REQUIRED ACTION: Starting at the first line of the data below, repeat each line word for word up to and including the line with "Figure 1. The".

RECORD EXCERPTS:
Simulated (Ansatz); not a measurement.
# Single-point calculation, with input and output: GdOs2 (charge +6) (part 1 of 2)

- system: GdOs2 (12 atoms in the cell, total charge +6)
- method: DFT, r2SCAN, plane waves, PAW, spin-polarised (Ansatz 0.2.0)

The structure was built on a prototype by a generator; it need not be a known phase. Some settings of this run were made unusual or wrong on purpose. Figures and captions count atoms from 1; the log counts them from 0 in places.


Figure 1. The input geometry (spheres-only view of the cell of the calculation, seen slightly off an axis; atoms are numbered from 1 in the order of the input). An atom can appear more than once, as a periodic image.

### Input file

TASK SOLUTION:
Simulated (Ansatz); not a measurement.
# Single-point calculation, with input and output: GdOs2 (charge +6) (part 1 of 2)

- system: GdOs2 (12 atoms in the cell, total charge +6)
- method: DFT, r2SCAN, plane waves, PAW, spin-polarised (Ansatz 0.2.0)

The structure was built on a prototype by a generator; it need not be a known phase. Some settings of this run were made unusual or wrong on purpose. Figures and captions count atoms from 1; the log counts them from 0 in places.


Figure 1. The input geometry (spheres-only view of the cell of the calculation, seen slightly off an axis; atoms are numbered from 1 in the order of the input). An atom can appear more than once, as a periodic image.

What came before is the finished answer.